REQUIRED ACTION: Reproduce the entries shown below only from the line with "Standard-state values (1" down to the line with "269 J/K at 1898 K.", keeping both end lines and copying each one exactly.

RECORDED INFORMATION:

• • • • •

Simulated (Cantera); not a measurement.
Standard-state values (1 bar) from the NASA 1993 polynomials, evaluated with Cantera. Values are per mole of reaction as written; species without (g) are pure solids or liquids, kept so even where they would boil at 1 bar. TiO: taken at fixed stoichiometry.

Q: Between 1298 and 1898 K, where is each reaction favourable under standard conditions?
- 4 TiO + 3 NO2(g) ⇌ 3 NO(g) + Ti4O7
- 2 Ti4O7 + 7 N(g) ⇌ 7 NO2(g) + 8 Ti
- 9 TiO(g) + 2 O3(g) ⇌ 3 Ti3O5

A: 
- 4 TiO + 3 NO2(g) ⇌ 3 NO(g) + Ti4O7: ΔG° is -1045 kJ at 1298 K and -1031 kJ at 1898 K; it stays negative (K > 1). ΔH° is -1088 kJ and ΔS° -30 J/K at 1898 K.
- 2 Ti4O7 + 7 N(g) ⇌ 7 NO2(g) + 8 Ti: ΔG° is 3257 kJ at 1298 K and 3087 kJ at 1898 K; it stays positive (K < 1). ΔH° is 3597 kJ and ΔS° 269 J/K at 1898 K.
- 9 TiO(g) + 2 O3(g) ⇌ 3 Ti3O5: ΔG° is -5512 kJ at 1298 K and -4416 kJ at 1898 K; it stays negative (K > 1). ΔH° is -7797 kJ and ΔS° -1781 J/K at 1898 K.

• • • • •

WRITTEN REPLY:
Standard-state values (1 bar) from the NASA 1993 polynomials, evaluated with Cantera. Values are per mole of reaction as written; species without (g) are pure solids or liquids, kept so even where they would boil at 1 bar. TiO: taken at fixed stoichiometry.

Q: Between 1298 and 1898 K, where is each reaction favourable under standard conditions?
- 4 TiO + 3 NO2(g) ⇌ 3 NO(g) + Ti4O7
- 2 Ti4O7 + 7 N(g) ⇌ 7 NO2(g) + 8 Ti
- 9 TiO(g) + 2 O3(g) ⇌ 3 Ti3O5

A: 
- 4 TiO + 3 NO2(g) ⇌ 3 NO(g) + Ti4O7: ΔG° is -1045 kJ at 1298 K and -1031 kJ at 1898 K; it stays negative (K > 1). ΔH° is -1088 kJ and ΔS° -30 J/K at 1898 K.
- 2 Ti4O7 + 7 N(g) ⇌ 7 NO2(g) + 8 Ti: ΔG° is 3257 kJ at 1298 K and 3087 kJ at 1898 K; it stays positive (K < 1). ΔH° is 3597 kJ and ΔS° 269 J/K at 1898 K.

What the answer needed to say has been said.